**Action item**: Restate the listing below with no word altered.

──────── Information ────────

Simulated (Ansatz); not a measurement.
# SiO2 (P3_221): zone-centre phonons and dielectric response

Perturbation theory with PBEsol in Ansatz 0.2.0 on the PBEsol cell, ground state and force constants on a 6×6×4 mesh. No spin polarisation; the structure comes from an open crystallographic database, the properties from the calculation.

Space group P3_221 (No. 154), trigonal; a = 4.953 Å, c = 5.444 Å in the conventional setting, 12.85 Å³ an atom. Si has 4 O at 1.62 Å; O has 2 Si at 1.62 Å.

────────

**Answer box**:
Simulated (Ansatz); not a measurement.
# SiO2 (P3_221): zone-centre phonons and dielectric response

Perturbation theory with PBEsol in Ansatz 0.2.0 on the PBEsol cell, ground state and force constants on a 6×6×4 mesh. No spin polarisation; the structure comes from an open crystallographic database, the properties from the calculation.

Space group P3_221 (No. 154), trigonal; a = 4.953 Å, c = 5.444 Å in the conventional setting, 12.85 Å³ an atom. Si has 4 O at 1.62 Å; O has 2 Si at 1.62 Å.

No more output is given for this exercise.